=== Begin Enclosure ===

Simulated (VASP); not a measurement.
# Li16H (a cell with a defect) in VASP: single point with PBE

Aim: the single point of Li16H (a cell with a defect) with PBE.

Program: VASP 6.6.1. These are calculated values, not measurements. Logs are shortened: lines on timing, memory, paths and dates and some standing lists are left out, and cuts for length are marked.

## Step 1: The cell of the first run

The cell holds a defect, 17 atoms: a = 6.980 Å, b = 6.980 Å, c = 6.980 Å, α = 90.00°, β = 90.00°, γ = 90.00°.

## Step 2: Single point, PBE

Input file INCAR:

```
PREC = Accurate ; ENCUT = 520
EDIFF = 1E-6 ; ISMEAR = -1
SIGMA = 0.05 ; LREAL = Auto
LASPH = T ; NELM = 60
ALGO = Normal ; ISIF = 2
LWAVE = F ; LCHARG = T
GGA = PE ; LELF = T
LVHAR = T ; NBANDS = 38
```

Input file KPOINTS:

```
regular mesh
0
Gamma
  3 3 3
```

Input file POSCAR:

=== End Enclosure ===

■ **Task item**:
The material must be repeated in full, with every line exact.

■ **Task output**:
Simulated (VASP); not a measurement.
# Li16H (a cell with a defect) in VASP: single point with PBE

Aim: the single point of Li16H (a cell with a defect) with PBE.

Program: VASP 6.6.1. These are calculated values, not measurements. Logs are shortened: lines on timing, memory, paths and dates and some standing lists are left out, and cuts for length are marked.

## Step 1: The cell of the first run

The cell holds a defect, 17 atoms: a = 6.980 Å, b = 6.980 Å, c = 6.980 Å, α = 90.00°, β = 90.00°, γ = 90.00°.

## Step 2: Single point, PBE

Input file INCAR:

```
PREC = Accurate ; ENCUT = 520
EDIFF = 1E-6 ; ISMEAR = -1
SIGMA = 0.05 ; LREAL = Auto
LASPH = T ; NELM = 60
ALGO = Normal ; ISIF = 2
LWAVE = F ; LCHARG = T
GGA = PE ; LELF = T
LVHAR = T ; NBANDS = 38
```

Input file KPOINTS:

```
regular mesh
0
Gamma
  3 3 3
```

Input file POSCAR:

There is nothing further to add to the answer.